# AVAILABLE DATA:
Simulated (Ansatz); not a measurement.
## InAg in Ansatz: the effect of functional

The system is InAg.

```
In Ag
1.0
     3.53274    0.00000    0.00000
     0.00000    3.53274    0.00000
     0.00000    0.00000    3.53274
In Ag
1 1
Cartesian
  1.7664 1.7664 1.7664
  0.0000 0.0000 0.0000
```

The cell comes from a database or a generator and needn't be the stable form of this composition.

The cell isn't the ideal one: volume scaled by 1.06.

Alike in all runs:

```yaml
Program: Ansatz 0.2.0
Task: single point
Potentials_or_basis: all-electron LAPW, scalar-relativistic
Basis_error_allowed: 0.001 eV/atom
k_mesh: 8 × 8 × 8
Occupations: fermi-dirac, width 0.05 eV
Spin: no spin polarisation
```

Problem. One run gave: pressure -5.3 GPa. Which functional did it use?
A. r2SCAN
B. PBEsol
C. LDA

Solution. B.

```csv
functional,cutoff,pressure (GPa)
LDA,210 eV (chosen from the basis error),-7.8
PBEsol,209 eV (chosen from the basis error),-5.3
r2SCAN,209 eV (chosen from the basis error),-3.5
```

# EXERCISE:
Please give back only the lines between the first line of the entries and the line with "The cell comes", both ends included, word for word.

# YOUR RESPONSE:
Simulated (Ansatz); not a measurement.
## InAg in Ansatz: the effect of functional

The system is InAg.

```
In Ag
1.0
     3.53274    0.00000    0.00000
     0.00000    3.53274    0.00000
     0.00000    0.00000    3.53274
In Ag
1 1
Cartesian
  1.7664 1.7664 1.7664
  0.0000 0.0000 0.0000
```

The cell comes from a database or a generator and needn't be the stable form of this composition.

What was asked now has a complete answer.